*** Opening of Source material ***

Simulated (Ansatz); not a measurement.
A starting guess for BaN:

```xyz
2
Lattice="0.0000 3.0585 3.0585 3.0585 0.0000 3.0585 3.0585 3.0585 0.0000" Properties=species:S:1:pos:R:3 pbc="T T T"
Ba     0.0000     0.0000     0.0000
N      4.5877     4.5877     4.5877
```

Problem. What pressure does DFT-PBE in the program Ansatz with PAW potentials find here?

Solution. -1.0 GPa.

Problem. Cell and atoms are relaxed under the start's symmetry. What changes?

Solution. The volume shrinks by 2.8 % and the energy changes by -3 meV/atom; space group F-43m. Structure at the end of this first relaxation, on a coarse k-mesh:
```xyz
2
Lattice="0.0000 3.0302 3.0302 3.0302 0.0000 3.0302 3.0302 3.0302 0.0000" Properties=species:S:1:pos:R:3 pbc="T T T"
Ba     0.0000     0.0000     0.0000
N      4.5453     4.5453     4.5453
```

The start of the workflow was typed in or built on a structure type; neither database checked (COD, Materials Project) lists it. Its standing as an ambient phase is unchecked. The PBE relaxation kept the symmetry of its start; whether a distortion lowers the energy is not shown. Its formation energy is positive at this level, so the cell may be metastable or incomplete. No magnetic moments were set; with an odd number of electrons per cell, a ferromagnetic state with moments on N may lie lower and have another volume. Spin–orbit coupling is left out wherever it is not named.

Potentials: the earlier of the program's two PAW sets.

*** Close of Source material ***

### Assignment
In the listing above, find the line containing "A starting guess" and the line containing "Problem. Cell and". Output them and every line between, exactly, and nothing else.

### Reply
A starting guess for BaN:

```xyz
2
Lattice="0.0000 3.0585 3.0585 3.0585 0.0000 3.0585 3.0585 3.0585 0.0000" Properties=species:S:1:pos:R:3 pbc="T T T"
Ba     0.0000     0.0000     0.0000
N      4.5877     4.5877     4.5877
```

Problem. What pressure does DFT-PBE in the program Ansatz with PAW potentials find here?

Solution. -1.0 GPa.

Problem. Cell and atoms are relaxed under the start's symmetry. What changes?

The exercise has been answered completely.